| ASSIGNMENT |
Nothing but the lines below between the line holding "less VASP |" and the line holding "0.0 | +0.03 |", inclusive, should appear in the answer, each set down exactly.

| DATA EXTRACTS |
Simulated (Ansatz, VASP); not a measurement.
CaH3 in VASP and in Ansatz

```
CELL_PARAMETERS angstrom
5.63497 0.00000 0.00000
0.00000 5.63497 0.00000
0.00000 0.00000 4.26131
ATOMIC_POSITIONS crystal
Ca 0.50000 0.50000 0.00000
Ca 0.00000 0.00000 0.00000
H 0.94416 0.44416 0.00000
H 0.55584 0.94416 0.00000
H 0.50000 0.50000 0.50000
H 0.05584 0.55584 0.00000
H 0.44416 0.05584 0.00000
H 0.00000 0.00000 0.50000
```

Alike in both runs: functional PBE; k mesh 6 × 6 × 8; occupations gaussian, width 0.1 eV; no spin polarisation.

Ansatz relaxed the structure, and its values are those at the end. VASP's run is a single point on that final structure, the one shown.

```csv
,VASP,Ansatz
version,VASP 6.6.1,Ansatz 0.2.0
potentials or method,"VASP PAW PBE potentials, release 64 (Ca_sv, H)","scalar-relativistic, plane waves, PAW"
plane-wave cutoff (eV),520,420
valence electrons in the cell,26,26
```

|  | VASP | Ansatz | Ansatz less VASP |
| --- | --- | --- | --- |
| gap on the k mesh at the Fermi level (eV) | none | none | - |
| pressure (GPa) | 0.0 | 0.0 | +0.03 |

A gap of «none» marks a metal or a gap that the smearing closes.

| EXERCISE SOLUTION |
|  | VASP | Ansatz | Ansatz less VASP |
| --- | --- | --- | --- |
| gap on the k mesh at the Fermi level (eV) | none | none | - |
| pressure (GPa) | 0.0 | 0.0 | +0.03 |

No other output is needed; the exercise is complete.